## WORK INSTRUCTION
Every record must be reproduced exactly. Leave none out.

## DATA SECTION
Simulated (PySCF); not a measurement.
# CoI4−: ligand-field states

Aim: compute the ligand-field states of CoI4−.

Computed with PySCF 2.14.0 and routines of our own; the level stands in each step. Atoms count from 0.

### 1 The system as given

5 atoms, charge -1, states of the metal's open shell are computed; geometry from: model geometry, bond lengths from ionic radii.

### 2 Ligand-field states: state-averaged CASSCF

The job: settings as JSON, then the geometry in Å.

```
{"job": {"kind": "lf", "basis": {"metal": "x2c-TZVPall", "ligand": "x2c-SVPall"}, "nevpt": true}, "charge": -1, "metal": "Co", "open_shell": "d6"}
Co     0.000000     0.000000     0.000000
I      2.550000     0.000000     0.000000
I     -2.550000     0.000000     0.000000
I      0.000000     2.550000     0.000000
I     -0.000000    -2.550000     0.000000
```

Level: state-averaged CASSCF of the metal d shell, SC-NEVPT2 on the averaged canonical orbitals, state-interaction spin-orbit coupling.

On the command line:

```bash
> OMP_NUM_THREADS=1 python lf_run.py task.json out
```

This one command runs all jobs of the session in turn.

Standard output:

## WRITTEN SOLUTION
Simulated (PySCF); not a measurement.
# CoI4−: ligand-field states

Aim: compute the ligand-field states of CoI4−.

Computed with PySCF 2.14.0 and routines of our own; the level stands in each step. Atoms count from 0.

### 1 The system as given

5 atoms, charge -1, states of the metal's open shell are computed; geometry from: model geometry, bond lengths from ionic radii.

### 2 Ligand-field states: state-averaged CASSCF

The job: settings as JSON, then the geometry in Å.

```
{"job": {"kind": "lf", "basis": {"metal": "x2c-TZVPall", "ligand": "x2c-SVPall"}, "nevpt": true}, "charge": -1, "metal": "Co", "open_shell": "d6"}
Co     0.000000     0.000000     0.000000
I      2.550000     0.000000     0.000000
I     -2.550000     0.000000     0.000000
I      0.000000     2.550000     0.000000
I     -0.000000    -2.550000     0.000000
```

Level: state-averaged CASSCF of the metal d shell, SC-NEVPT2 on the averaged canonical orbitals, state-interaction spin-orbit coupling.

On the command line:

```bash
> OMP_NUM_THREADS=1 python lf_run.py task.json out
```

This one command runs all jobs of the session in turn.

Standard output:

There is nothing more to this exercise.